● Required action
Of the entries below, restate word for word only the section that runs from the line with "of the crystal's**" to the line with "Prepared with LAMMPS", counting both ends.

● Supplied entries
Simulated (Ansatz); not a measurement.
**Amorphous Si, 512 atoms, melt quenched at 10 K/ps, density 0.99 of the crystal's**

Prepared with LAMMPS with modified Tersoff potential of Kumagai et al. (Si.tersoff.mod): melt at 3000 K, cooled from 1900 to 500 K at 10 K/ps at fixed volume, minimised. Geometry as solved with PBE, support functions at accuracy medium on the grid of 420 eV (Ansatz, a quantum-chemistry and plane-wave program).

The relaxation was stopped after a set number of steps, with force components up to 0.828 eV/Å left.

● Written reply
**Amorphous Si, 512 atoms, melt quenched at 10 K/ps, density 0.99 of the crystal's**

Prepared with LAMMPS with modified Tersoff potential of Kumagai et al. (Si.tersoff.mod): melt at 3000 K, cooled from 1900 to 500 K at 10 K/ps at fixed volume, minimised. Geometry as solved with PBE, support functions at accuracy medium on the grid of 420 eV (Ansatz, a quantum-chemistry and plane-wave program).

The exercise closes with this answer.